■ Available data
____________________

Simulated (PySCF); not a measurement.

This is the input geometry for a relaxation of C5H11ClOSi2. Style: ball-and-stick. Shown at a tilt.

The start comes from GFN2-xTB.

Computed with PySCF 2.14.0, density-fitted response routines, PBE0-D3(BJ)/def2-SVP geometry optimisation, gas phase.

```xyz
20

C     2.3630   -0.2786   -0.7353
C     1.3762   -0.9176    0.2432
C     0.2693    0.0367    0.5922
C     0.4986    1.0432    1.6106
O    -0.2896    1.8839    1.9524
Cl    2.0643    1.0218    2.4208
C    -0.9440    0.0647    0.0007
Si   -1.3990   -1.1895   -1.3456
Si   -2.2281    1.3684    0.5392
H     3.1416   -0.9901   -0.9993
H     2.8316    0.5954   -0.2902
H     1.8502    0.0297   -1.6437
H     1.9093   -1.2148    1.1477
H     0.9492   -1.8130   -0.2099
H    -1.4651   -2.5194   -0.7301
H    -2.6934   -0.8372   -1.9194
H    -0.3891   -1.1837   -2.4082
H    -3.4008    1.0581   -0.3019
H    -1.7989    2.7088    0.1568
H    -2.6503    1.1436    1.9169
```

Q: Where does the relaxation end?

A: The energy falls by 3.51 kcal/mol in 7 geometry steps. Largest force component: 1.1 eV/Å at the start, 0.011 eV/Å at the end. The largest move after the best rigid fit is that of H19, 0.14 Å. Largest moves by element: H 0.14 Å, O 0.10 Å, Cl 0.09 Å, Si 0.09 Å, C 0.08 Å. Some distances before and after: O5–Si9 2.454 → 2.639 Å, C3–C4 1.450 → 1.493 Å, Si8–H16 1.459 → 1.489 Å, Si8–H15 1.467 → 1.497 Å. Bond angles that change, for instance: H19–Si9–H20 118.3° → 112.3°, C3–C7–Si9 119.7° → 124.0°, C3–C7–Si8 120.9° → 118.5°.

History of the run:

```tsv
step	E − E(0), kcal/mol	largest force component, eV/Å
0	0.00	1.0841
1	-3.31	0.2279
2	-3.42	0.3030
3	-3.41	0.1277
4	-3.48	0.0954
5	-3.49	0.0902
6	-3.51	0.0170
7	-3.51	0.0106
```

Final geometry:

____________________

■ Work item
The answer is the records above restated word for word from their opening line through the line that holds "Q: Where does the relaxation end?", both included, and nothing else.

■ Response box
Simulated (PySCF); not a measurement.

This is the input geometry for a relaxation of C5H11ClOSi2. Style: ball-and-stick. Shown at a tilt.

The start comes from GFN2-xTB.

Computed with PySCF 2.14.0, density-fitted response routines, PBE0-D3(BJ)/def2-SVP geometry optimisation, gas phase.

```xyz
20

C     2.3630   -0.2786   -0.7353
C     1.3762   -0.9176    0.2432
C     0.2693    0.0367    0.5922
C     0.4986    1.0432    1.6106
O    -0.2896    1.8839    1.9524
Cl    2.0643    1.0218    2.4208
C    -0.9440    0.0647    0.0007
Si   -1.3990   -1.1895   -1.3456
Si   -2.2281    1.3684    0.5392
H     3.1416   -0.9901   -0.9993
H     2.8316    0.5954   -0.2902
H     1.8502    0.0297   -1.6437
H     1.9093   -1.2148    1.1477
H     0.9492   -1.8130   -0.2099
H    -1.4651   -2.5194   -0.7301
H    -2.6934   -0.8372   -1.9194
H    -0.3891   -1.1837   -2.4082
H    -3.4008    1.0581   -0.3019
H    -1.7989    2.7088    0.1568
H    -2.6503    1.1436    1.9169
```

Q: Where does the relaxation end?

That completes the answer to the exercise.